───── Extracted entries ─────

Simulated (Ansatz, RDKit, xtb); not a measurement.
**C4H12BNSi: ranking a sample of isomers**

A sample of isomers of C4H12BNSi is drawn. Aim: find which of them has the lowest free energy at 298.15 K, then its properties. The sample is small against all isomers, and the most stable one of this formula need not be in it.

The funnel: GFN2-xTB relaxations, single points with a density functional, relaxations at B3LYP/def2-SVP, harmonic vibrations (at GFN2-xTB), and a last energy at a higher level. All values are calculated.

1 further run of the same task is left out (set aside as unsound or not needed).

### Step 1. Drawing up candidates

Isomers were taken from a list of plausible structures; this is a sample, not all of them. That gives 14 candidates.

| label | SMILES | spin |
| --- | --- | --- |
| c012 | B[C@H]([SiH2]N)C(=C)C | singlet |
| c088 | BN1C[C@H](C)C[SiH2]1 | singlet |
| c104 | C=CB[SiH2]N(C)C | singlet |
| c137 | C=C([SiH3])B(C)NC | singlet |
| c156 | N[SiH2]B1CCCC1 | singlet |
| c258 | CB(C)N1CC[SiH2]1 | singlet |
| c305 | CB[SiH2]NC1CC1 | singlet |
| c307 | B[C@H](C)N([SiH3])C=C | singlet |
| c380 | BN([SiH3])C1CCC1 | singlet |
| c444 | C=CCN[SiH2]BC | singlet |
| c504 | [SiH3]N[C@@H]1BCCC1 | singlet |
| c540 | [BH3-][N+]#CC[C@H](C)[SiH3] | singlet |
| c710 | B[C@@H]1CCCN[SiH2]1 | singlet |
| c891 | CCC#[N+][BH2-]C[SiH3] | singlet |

─────

* _Assignment_: Please transcribe only the lines in the records above running from the line that has "SMILES | spin |" through the line that has "C=CCN[SiH2]BC | singlet |", both included, exactly as they appear.

* _Written answer_:
| label | SMILES | spin |
| --- | --- | --- |
| c012 | B[C@H]([SiH2]N)C(=C)C | singlet |
| c088 | BN1C[C@H](C)C[SiH2]1 | singlet |
| c104 | C=CB[SiH2]N(C)C | singlet |
| c137 | C=C([SiH3])B(C)NC | singlet |
| c156 | N[SiH2]B1CCCC1 | singlet |
| c258 | CB(C)N1CC[SiH2]1 | singlet |
| c305 | CB[SiH2]NC1CC1 | singlet |
| c307 | B[C@H](C)N([SiH3])C=C | singlet |
| c380 | BN([SiH3])C1CCC1 | singlet |
| c444 | C=CCN[SiH2]BC | singlet |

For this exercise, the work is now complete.